ASSIGNMENT -> Copy every line below. Do not alter any of them.

Segment Start: MATERIAL SUPPLIED
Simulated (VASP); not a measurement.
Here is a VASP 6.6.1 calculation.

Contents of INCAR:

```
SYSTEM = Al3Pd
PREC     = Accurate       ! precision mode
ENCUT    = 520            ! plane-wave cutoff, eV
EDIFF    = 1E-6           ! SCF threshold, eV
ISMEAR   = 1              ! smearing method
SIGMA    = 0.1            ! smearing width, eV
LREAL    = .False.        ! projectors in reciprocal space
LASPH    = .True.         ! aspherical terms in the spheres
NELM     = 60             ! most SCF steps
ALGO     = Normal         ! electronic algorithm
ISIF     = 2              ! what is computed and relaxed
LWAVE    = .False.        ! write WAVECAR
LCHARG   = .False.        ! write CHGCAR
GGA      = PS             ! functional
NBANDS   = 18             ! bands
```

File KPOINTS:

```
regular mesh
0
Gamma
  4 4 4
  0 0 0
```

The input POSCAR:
Segment End: MATERIAL SUPPLIED

YOUR SOLUTION ->
Simulated (VASP); not a measurement.
Here is a VASP 6.6.1 calculation.

Contents of INCAR:

```
SYSTEM = Al3Pd
PREC     = Accurate       ! precision mode
ENCUT    = 520            ! plane-wave cutoff, eV
EDIFF    = 1E-6           ! SCF threshold, eV
ISMEAR   = 1              ! smearing method
SIGMA    = 0.1            ! smearing width, eV
LREAL    = .False.        ! projectors in reciprocal space
LASPH    = .True.         ! aspherical terms in the spheres
NELM     = 60             ! most SCF steps
ALGO     = Normal         ! electronic algorithm
ISIF     = 2              ! what is computed and relaxed
LWAVE    = .False.        ! write WAVECAR
LCHARG   = .False.        ! write CHGCAR
GGA      = PS             ! functional
NBANDS   = 18             ! bands
```

File KPOINTS:

```
regular mesh
0
Gamma
  4 4 4
  0 0 0
```

The input POSCAR:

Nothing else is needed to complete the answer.